(Excerpted data):
——————
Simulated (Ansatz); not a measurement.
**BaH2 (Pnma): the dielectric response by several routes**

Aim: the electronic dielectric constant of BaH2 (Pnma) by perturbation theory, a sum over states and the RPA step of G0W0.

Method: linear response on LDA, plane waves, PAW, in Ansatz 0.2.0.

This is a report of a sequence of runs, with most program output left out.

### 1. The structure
——————

(Work task): Extract each entry in full and write it down exactly.

(Exercise answer):
Simulated (Ansatz); not a measurement.
**BaH2 (Pnma): the dielectric response by several routes**

Aim: the electronic dielectric constant of BaH2 (Pnma) by perturbation theory, a sum over states and the RPA step of G0W0.

Method: linear response on LDA, plane waves, PAW, in Ansatz 0.2.0.

This is a report of a sequence of runs, with most program output left out.

### 1. The structure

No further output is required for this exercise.